[DATA UNDER STUDY]:
--------------------

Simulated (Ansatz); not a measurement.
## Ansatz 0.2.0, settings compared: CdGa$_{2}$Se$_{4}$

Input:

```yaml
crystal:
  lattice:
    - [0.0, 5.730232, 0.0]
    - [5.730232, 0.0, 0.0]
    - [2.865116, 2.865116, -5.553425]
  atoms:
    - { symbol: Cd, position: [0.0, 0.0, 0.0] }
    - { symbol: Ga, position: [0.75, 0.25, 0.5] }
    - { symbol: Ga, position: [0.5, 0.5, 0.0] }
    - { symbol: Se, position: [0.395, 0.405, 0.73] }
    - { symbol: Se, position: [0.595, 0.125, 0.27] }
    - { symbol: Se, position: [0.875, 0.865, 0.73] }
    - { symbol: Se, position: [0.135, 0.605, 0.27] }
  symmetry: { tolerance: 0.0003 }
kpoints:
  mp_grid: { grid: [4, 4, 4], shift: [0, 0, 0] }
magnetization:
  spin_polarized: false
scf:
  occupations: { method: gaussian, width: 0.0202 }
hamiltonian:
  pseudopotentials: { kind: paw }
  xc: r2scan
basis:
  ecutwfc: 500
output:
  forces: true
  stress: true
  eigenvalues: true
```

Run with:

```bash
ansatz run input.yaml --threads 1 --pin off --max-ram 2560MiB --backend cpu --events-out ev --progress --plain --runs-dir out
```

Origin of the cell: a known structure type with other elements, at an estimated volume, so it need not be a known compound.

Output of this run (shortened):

--------------------

[ASSIGNED TASK]:
For each entry above, write out an exact copy.

[ANSWER BOX]:
Simulated (Ansatz); not a measurement.
## Ansatz 0.2.0, settings compared: CdGa$_{2}$Se$_{4}$

Input:

```yaml
crystal:
  lattice:
    - [0.0, 5.730232, 0.0]
    - [5.730232, 0.0, 0.0]
    - [2.865116, 2.865116, -5.553425]
  atoms:
    - { symbol: Cd, position: [0.0, 0.0, 0.0] }
    - { symbol: Ga, position: [0.75, 0.25, 0.5] }
    - { symbol: Ga, position: [0.5, 0.5, 0.0] }
    - { symbol: Se, position: [0.395, 0.405, 0.73] }
    - { symbol: Se, position: [0.595, 0.125, 0.27] }
    - { symbol: Se, position: [0.875, 0.865, 0.73] }
    - { symbol: Se, position: [0.135, 0.605, 0.27] }
  symmetry: { tolerance: 0.0003 }
kpoints:
  mp_grid: { grid: [4, 4, 4], shift: [0, 0, 0] }
magnetization:
  spin_polarized: false
scf:
  occupations: { method: gaussian, width: 0.0202 }
hamiltonian:
  pseudopotentials: { kind: paw }
  xc: r2scan
basis:
  ecutwfc: 500
output:
  forces: true
  stress: true
  eigenvalues: true
```

Run with:

```bash
ansatz run input.yaml --threads 1 --pin off --max-ram 2560MiB --backend cpu --events-out ev --progress --plain --runs-dir out
```

Origin of the cell: a known structure type with other elements, at an estimated volume, so it need not be a known compound.

Output of this run (shortened):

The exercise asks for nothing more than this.